# # # # #
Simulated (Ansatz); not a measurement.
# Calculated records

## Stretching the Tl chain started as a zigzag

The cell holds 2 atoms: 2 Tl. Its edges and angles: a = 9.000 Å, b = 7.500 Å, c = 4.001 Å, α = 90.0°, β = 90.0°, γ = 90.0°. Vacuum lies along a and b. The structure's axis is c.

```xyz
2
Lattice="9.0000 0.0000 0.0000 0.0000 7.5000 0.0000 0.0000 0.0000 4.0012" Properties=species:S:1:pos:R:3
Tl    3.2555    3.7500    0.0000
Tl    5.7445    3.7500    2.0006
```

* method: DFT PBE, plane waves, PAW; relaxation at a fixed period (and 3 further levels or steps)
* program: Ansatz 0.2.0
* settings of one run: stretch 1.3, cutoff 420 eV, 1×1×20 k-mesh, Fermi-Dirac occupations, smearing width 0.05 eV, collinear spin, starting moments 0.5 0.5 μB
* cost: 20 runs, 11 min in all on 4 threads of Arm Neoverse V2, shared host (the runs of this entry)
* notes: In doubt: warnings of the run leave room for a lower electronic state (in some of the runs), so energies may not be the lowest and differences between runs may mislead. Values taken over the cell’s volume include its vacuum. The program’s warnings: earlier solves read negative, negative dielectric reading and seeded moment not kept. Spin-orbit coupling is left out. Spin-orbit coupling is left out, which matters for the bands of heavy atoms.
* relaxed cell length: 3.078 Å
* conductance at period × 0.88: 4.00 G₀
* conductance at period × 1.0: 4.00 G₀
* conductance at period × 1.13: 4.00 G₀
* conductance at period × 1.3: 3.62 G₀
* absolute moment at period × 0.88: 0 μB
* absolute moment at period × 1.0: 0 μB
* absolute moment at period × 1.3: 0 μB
# # # # #

WORK ORDER: Would you restate, word for word, every line of the listing from its first line through the line with "1.3: 3.62 G₀"?

TASK OUTPUT:
Simulated (Ansatz); not a measurement.
# Calculated records

## Stretching the Tl chain started as a zigzag

The cell holds 2 atoms: 2 Tl. Its edges and angles: a = 9.000 Å, b = 7.500 Å, c = 4.001 Å, α = 90.0°, β = 90.0°, γ = 90.0°. Vacuum lies along a and b. The structure's axis is c.

```xyz
2
Lattice="9.0000 0.0000 0.0000 0.0000 7.5000 0.0000 0.0000 0.0000 4.0012" Properties=species:S:1:pos:R:3
Tl    3.2555    3.7500    0.0000
Tl    5.7445    3.7500    2.0006
```

* method: DFT PBE, plane waves, PAW; relaxation at a fixed period (and 3 further levels or steps)
* program: Ansatz 0.2.0
* settings of one run: stretch 1.3, cutoff 420 eV, 1×1×20 k-mesh, Fermi-Dirac occupations, smearing width 0.05 eV, collinear spin, starting moments 0.5 0.5 μB
* cost: 20 runs, 11 min in all on 4 threads of Arm Neoverse V2, shared host (the runs of this entry)
* notes: In doubt: warnings of the run leave room for a lower electronic state (in some of the runs), so energies may not be the lowest and differences between runs may mislead. Values taken over the cell’s volume include its vacuum. The program’s warnings: earlier solves read negative, negative dielectric reading and seeded moment not kept. Spin-orbit coupling is left out. Spin-orbit coupling is left out, which matters for the bands of heavy atoms.
* relaxed cell length: 3.078 Å
* conductance at period × 0.88: 4.00 G₀
* conductance at period × 1.0: 4.00 G₀
* conductance at period × 1.13: 4.00 G₀
* conductance at period × 1.3: 3.62 G₀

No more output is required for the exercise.